■ Data extracts ■
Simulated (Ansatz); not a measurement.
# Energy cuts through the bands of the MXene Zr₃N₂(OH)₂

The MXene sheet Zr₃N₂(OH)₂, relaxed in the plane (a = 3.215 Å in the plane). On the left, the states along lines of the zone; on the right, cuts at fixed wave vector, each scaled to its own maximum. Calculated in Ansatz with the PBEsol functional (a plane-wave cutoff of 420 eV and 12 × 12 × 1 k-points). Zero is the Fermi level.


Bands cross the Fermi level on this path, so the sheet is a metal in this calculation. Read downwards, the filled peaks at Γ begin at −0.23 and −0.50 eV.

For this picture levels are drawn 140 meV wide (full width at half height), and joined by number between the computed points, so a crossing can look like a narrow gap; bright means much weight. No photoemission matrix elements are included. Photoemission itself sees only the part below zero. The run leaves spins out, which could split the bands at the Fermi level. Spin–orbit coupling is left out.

■ Work task ■
Make a verbatim copy of each record.

■ Result ■
Simulated (Ansatz); not a measurement.
# Energy cuts through the bands of the MXene Zr₃N₂(OH)₂

The MXene sheet Zr₃N₂(OH)₂, relaxed in the plane (a = 3.215 Å in the plane). On the left, the states along lines of the zone; on the right, cuts at fixed wave vector, each scaled to its own maximum. Calculated in Ansatz with the PBEsol functional (a plane-wave cutoff of 420 eV and 12 × 12 × 1 k-points). Zero is the Fermi level.


Bands cross the Fermi level on this path, so the sheet is a metal in this calculation. Read downwards, the filled peaks at Γ begin at −0.23 and −0.50 eV.

For this picture levels are drawn 140 meV wide (full width at half height), and joined by number between the computed points, so a crossing can look like a narrow gap; bright means much weight. No photoemission matrix elements are included. Photoemission itself sees only the part below zero. The run leaves spins out, which could split the bands at the Fermi level. Spin–orbit coupling is left out.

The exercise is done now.